◆ REQUIREMENT
Copy the listing below line for line, from its opening line to the one with "Spin-orbit coupling is", both included; stop there.

.....

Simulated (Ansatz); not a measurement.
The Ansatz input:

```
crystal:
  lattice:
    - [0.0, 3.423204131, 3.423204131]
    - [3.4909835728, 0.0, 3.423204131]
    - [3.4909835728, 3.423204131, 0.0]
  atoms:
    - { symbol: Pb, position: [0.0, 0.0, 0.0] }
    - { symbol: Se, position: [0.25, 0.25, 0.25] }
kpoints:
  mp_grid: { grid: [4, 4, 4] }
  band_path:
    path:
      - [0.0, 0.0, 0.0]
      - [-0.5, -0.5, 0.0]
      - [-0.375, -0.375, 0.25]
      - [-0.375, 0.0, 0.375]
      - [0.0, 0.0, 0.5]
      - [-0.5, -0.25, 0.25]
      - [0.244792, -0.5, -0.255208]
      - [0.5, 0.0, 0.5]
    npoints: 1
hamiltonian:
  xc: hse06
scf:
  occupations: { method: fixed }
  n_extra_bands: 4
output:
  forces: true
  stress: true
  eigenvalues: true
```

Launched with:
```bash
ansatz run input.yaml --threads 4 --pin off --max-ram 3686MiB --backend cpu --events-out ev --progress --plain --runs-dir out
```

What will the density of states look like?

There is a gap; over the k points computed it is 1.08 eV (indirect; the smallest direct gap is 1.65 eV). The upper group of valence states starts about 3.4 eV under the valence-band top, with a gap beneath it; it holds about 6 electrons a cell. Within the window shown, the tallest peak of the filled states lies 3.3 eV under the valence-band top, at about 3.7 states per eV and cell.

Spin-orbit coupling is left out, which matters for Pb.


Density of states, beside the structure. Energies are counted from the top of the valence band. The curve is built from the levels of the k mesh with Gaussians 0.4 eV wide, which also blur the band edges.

.....

◆ EXERCISE ANSWER
Simulated (Ansatz); not a measurement.
The Ansatz input:

```
crystal:
  lattice:
    - [0.0, 3.423204131, 3.423204131]
    - [3.4909835728, 0.0, 3.423204131]
    - [3.4909835728, 3.423204131, 0.0]
  atoms:
    - { symbol: Pb, position: [0.0, 0.0, 0.0] }
    - { symbol: Se, position: [0.25, 0.25, 0.25] }
kpoints:
  mp_grid: { grid: [4, 4, 4] }
  band_path:
    path:
      - [0.0, 0.0, 0.0]
      - [-0.5, -0.5, 0.0]
      - [-0.375, -0.375, 0.25]
      - [-0.375, 0.0, 0.375]
      - [0.0, 0.0, 0.5]
      - [-0.5, -0.25, 0.25]
      - [0.244792, -0.5, -0.255208]
      - [0.5, 0.0, 0.5]
    npoints: 1
hamiltonian:
  xc: hse06
scf:
  occupations: { method: fixed }
  n_extra_bands: 4
output:
  forces: true
  stress: true
  eigenvalues: true
```

Launched with:
```bash
ansatz run input.yaml --threads 4 --pin off --max-ram 3686MiB --backend cpu --events-out ev --progress --plain --runs-dir out
```

What will the density of states look like?

There is a gap; over the k points computed it is 1.08 eV (indirect; the smallest direct gap is 1.65 eV). The upper group of valence states starts about 3.4 eV under the valence-band top, with a gap beneath it; it holds about 6 electrons a cell. Within the window shown, the tallest peak of the filled states lies 3.3 eV under the valence-band top, at about 3.7 states per eV and cell.

Spin-orbit coupling is left out, which matters for Pb.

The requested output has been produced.